BEGIN Data provided

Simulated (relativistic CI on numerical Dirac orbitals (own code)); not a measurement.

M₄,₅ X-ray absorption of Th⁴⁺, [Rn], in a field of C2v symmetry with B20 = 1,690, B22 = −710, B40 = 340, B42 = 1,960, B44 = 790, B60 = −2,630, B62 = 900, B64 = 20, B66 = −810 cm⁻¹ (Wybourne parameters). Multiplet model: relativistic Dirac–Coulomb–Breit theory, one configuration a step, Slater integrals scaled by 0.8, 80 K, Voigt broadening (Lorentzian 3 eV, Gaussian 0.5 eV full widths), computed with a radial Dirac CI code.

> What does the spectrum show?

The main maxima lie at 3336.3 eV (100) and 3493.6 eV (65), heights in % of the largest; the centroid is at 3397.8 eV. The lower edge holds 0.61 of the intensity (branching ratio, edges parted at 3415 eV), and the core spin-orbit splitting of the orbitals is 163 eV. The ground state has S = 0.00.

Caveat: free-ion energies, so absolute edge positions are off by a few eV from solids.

END Data provided

Activity »
Repeat the lines from the first one in the records through the line containing "The main maxima", exactly as written, and nothing else.

Written answer »
Simulated (relativistic CI on numerical Dirac orbitals (own code)); not a measurement.

M₄,₅ X-ray absorption of Th⁴⁺, [Rn], in a field of C2v symmetry with B20 = 1,690, B22 = −710, B40 = 340, B42 = 1,960, B44 = 790, B60 = −2,630, B62 = 900, B64 = 20, B66 = −810 cm⁻¹ (Wybourne parameters). Multiplet model: relativistic Dirac–Coulomb–Breit theory, one configuration a step, Slater integrals scaled by 0.8, 80 K, Voigt broadening (Lorentzian 3 eV, Gaussian 0.5 eV full widths), computed with a radial Dirac CI code.

> What does the spectrum show?

The main maxima lie at 3336.3 eV (100) and 3493.6 eV (65), heights in % of the largest; the centroid is at 3397.8 eV. The lower edge holds 0.61 of the intensity (branching ratio, edges parted at 3415 eV), and the core spin-orbit splitting of the orbitals is 163 eV. The ground state has S = 0.00.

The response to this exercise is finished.